*** Opening of Data ***

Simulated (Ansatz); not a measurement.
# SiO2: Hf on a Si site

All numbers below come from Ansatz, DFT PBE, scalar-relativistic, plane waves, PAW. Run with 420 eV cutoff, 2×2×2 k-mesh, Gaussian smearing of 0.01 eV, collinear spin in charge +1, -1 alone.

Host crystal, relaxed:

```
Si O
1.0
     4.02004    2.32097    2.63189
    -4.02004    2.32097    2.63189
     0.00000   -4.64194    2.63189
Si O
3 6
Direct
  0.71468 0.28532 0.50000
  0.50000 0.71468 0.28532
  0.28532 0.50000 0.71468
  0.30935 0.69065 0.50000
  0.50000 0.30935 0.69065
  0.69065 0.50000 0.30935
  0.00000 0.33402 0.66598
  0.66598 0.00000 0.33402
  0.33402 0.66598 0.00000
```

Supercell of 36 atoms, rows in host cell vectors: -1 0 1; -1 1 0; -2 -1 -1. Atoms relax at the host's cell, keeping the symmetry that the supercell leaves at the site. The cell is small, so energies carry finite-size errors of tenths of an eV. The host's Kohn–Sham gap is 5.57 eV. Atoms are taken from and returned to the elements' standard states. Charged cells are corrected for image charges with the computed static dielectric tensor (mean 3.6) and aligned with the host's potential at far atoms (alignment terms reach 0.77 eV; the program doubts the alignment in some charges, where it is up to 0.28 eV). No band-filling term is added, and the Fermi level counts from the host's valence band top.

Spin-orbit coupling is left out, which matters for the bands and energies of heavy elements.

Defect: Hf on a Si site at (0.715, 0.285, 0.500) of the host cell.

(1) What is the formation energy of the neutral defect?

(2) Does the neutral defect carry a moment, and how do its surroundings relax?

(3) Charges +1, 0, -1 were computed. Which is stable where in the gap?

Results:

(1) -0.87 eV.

*** Close of Data ***

All of the records need to be transcribed exactly.

Simulated (Ansatz); not a measurement.
# SiO2: Hf on a Si site

All numbers below come from Ansatz, DFT PBE, scalar-relativistic, plane waves, PAW. Run with 420 eV cutoff, 2×2×2 k-mesh, Gaussian smearing of 0.01 eV, collinear spin in charge +1, -1 alone.

Host crystal, relaxed:

```
Si O
1.0
     4.02004    2.32097    2.63189
    -4.02004    2.32097    2.63189
     0.00000   -4.64194    2.63189
Si O
3 6
Direct
  0.71468 0.28532 0.50000
  0.50000 0.71468 0.28532
  0.28532 0.50000 0.71468
  0.30935 0.69065 0.50000
  0.50000 0.30935 0.69065
  0.69065 0.50000 0.30935
  0.00000 0.33402 0.66598
  0.66598 0.00000 0.33402
  0.33402 0.66598 0.00000
```

Supercell of 36 atoms, rows in host cell vectors: -1 0 1; -1 1 0; -2 -1 -1. Atoms relax at the host's cell, keeping the symmetry that the supercell leaves at the site. The cell is small, so energies carry finite-size errors of tenths of an eV. The host's Kohn–Sham gap is 5.57 eV. Atoms are taken from and returned to the elements' standard states. Charged cells are corrected for image charges with the computed static dielectric tensor (mean 3.6) and aligned with the host's potential at far atoms (alignment terms reach 0.77 eV; the program doubts the alignment in some charges, where it is up to 0.28 eV). No band-filling term is added, and the Fermi level counts from the host's valence band top.

Spin-orbit coupling is left out, which matters for the bands and energies of heavy elements.

Defect: Hf on a Si site at (0.715, 0.285, 0.500) of the host cell.

(1) What is the formation energy of the neutral defect?

(2) Does the neutral defect carry a moment, and how do its surroundings relax?

(3) Charges +1, 0, -1 were computed. Which is stable where in the gap?

Results:

(1) -0.87 eV.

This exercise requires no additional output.